▶ [WORK REQUEST]
Your task is to retype all of the records below with complete accuracy.

DATA LISTING Start Marker

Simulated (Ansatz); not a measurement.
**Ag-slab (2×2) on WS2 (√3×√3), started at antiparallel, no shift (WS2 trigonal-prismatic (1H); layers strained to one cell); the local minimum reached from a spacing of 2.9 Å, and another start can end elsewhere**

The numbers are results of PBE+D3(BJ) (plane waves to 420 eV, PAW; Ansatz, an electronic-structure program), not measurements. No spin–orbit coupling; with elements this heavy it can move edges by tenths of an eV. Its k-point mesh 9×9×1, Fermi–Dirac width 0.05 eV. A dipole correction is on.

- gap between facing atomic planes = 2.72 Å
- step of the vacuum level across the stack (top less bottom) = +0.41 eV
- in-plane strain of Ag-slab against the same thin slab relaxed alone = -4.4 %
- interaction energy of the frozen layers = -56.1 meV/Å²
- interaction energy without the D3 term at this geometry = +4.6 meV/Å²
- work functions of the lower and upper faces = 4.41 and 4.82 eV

DATA LISTING End Marker

▶ [EXERCISE OUTPUT]
Simulated (Ansatz); not a measurement.
**Ag-slab (2×2) on WS2 (√3×√3), started at antiparallel, no shift (WS2 trigonal-prismatic (1H); layers strained to one cell); the local minimum reached from a spacing of 2.9 Å, and another start can end elsewhere**

The numbers are results of PBE+D3(BJ) (plane waves to 420 eV, PAW; Ansatz, an electronic-structure program), not measurements. No spin–orbit coupling; with elements this heavy it can move edges by tenths of an eV. Its k-point mesh 9×9×1, Fermi–Dirac width 0.05 eV. A dipole correction is on.

- gap between facing atomic planes = 2.72 Å
- step of the vacuum level across the stack (top less bottom) = +0.41 eV
- in-plane strain of Ag-slab against the same thin slab relaxed alone = -4.4 %
- interaction energy of the frozen layers = -56.1 meV/Å²
- interaction energy without the D3 term at this geometry = +4.6 meV/Å²
- work functions of the lower and upper faces = 4.41 and 4.82 eV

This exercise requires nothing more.